TASK ITEM: Repeat the first line of the listing and each line after it, exactly, through the line containing "The picture shows: SbP".

DATA SECTION:
────────────────────────────────────────
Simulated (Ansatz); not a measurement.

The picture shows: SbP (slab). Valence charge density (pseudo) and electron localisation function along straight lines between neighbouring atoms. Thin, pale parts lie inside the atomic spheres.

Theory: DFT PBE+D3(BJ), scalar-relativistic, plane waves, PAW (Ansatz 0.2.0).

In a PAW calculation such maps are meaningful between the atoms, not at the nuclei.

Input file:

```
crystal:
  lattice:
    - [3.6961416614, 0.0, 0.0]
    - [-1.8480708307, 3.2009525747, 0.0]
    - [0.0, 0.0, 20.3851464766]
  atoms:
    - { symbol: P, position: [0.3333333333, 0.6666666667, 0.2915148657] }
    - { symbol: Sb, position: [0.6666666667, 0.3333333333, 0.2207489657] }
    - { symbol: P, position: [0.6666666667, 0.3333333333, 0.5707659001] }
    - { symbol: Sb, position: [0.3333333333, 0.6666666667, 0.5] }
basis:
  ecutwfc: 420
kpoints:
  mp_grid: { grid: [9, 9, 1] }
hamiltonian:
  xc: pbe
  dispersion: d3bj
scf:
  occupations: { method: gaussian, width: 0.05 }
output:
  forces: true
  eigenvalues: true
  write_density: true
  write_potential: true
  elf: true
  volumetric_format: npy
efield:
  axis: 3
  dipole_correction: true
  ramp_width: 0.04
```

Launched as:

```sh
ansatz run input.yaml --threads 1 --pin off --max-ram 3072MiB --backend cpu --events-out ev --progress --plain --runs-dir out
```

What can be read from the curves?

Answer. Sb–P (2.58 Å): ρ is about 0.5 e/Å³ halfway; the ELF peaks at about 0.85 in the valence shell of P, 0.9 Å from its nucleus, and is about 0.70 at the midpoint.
────────────────────────────────────────

ANSWER BOX:
Simulated (Ansatz); not a measurement.

The picture shows: SbP (slab). Valence charge density (pseudo) and electron localisation function along straight lines between neighbouring atoms. Thin, pale parts lie inside the atomic spheres.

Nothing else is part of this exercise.